Segment Open
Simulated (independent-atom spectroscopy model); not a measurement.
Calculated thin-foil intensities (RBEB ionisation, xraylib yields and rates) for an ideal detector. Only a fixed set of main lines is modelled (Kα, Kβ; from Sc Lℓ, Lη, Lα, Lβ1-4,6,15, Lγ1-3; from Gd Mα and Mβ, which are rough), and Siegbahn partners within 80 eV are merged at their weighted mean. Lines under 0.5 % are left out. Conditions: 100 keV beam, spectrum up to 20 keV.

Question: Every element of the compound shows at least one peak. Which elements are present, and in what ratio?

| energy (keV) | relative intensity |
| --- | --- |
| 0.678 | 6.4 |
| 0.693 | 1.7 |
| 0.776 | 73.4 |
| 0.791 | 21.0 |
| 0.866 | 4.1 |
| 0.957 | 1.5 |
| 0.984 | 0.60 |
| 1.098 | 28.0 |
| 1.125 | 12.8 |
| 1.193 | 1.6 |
Segment Closed

_Brief_
Exact copies of the lines from the start of the data up to the line holding "1.125 | 12.8 |", both included, are all that is needed.

_Task answer_
Simulated (independent-atom spectroscopy model); not a measurement.
Calculated thin-foil intensities (RBEB ionisation, xraylib yields and rates) for an ideal detector. Only a fixed set of main lines is modelled (Kα, Kβ; from Sc Lℓ, Lη, Lα, Lβ1-4,6,15, Lγ1-3; from Gd Mα and Mβ, which are rough), and Siegbahn partners within 80 eV are merged at their weighted mean. Lines under 0.5 % are left out. Conditions: 100 keV beam, spectrum up to 20 keV.

Question: Every element of the compound shows at least one peak. Which elements are present, and in what ratio?

| energy (keV) | relative intensity |
| --- | --- |
| 0.678 | 6.4 |
| 0.693 | 1.7 |
| 0.776 | 73.4 |
| 0.791 | 21.0 |
| 0.866 | 4.1 |
| 0.957 | 1.5 |
| 0.984 | 0.60 |
| 1.098 | 28.0 |
| 1.125 | 12.8 |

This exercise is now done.